Extracted information below:

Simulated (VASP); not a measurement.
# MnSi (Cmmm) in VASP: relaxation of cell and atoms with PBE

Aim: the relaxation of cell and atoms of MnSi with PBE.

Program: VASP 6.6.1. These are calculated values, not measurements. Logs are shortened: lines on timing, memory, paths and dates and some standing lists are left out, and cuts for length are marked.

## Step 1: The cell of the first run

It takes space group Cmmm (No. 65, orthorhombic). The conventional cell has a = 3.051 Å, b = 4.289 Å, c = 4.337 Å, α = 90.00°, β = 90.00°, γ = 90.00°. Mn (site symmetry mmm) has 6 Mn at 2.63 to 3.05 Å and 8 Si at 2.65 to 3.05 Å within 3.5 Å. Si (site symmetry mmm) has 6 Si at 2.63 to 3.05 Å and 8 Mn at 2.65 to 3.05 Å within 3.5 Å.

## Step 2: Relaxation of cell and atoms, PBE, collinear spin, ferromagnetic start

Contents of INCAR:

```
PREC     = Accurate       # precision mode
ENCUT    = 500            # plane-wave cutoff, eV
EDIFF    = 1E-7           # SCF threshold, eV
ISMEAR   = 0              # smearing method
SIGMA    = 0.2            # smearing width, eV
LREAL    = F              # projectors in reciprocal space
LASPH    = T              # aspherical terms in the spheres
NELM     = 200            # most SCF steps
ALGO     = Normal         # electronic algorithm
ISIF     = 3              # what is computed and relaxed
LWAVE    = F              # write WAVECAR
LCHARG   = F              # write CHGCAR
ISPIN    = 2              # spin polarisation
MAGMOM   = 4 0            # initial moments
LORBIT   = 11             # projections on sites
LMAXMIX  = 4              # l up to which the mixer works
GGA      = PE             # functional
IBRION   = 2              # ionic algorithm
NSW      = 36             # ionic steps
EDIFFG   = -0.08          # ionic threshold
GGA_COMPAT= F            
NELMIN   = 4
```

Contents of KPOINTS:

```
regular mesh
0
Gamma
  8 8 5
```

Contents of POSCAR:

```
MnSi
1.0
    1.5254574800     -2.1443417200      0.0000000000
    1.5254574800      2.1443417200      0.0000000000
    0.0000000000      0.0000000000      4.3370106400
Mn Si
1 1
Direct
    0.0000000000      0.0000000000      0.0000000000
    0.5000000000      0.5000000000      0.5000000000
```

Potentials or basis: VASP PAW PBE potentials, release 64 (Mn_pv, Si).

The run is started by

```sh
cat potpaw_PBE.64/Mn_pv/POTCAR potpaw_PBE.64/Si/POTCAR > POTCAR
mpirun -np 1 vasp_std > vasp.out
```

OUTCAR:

End of Extracted information.

Exercise
Begin with the first line of the listing above and write out each line exactly, ending with the line that contains "## Step 1: The cell of the first run".

Written answer
Simulated (VASP); not a measurement.
# MnSi (Cmmm) in VASP: relaxation of cell and atoms with PBE

Aim: the relaxation of cell and atoms of MnSi with PBE.

Program: VASP 6.6.1. These are calculated values, not measurements. Logs are shortened: lines on timing, memory, paths and dates and some standing lists are left out, and cuts for length are marked.

## Step 1: The cell of the first run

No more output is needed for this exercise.